— WORK ITEM —
Each of the entries beneath this task should be written out exactly.

[INFORMATION SHOWN — start]

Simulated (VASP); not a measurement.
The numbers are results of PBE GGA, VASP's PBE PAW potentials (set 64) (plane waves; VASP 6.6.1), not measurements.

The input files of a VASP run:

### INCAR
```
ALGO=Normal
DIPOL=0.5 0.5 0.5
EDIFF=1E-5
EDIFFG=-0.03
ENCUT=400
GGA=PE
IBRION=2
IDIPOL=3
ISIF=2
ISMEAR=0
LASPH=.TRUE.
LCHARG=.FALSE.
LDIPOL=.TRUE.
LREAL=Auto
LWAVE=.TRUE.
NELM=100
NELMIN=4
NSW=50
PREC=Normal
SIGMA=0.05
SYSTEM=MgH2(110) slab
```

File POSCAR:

[INFORMATION SHOWN — finish]

— EXPECTED ANSWER —
Simulated (VASP); not a measurement.
The numbers are results of PBE GGA, VASP's PBE PAW potentials (set 64) (plane waves; VASP 6.6.1), not measurements.

The input files of a VASP run:

### INCAR
```
ALGO=Normal
DIPOL=0.5 0.5 0.5
EDIFF=1E-5
EDIFFG=-0.03
ENCUT=400
GGA=PE
IBRION=2
IDIPOL=3
ISIF=2
ISMEAR=0
LASPH=.TRUE.
LCHARG=.FALSE.
LDIPOL=.TRUE.
LREAL=Auto
LWAVE=.TRUE.
NELM=100
NELMIN=4
NSW=50
PREC=Normal
SIGMA=0.05
SYSTEM=MgH2(110) slab
```

File POSCAR:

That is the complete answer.